## REQUIRED ACTION
Beginning at the line containing "[Logs and program" in the material below and ending at the line containing "[Hosts, paths, dates, database", return each line exactly and add nothing.

## LISTED RECORDS
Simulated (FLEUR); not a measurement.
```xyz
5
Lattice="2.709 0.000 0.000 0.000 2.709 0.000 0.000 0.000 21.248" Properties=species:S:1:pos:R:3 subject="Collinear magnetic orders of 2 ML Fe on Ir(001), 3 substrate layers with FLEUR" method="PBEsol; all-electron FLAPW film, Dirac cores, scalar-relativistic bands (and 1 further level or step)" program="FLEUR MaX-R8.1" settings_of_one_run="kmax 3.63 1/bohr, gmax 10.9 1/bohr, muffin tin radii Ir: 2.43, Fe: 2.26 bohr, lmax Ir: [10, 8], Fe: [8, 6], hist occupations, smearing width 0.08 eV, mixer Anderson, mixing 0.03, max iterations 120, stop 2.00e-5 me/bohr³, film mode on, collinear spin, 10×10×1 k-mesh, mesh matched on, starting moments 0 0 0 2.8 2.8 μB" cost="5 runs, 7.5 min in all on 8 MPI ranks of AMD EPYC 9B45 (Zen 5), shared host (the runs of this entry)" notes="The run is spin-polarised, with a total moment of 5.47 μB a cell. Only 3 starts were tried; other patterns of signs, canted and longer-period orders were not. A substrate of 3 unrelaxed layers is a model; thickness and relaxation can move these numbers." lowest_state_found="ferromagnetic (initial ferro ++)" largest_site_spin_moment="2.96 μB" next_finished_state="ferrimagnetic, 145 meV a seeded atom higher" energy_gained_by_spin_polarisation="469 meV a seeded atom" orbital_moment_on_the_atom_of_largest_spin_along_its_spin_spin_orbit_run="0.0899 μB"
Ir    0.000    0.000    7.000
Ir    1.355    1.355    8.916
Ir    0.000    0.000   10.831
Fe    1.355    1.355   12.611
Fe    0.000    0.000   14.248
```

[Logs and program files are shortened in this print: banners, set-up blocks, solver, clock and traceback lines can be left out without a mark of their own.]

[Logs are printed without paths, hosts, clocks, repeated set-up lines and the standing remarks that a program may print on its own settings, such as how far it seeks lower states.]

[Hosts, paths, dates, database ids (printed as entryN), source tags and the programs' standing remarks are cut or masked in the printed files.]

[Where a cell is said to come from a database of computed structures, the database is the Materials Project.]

## TASK OUTPUT
[Logs and program files are shortened in this print: banners, set-up blocks, solver, clock and traceback lines can be left out without a mark of their own.]

[Logs are printed without paths, hosts, clocks, repeated set-up lines and the standing remarks that a program may print on its own settings, such as how far it seeks lower states.]

[Hosts, paths, dates, database ids (printed as entryN), source tags and the programs' standing remarks are cut or masked in the printed files.]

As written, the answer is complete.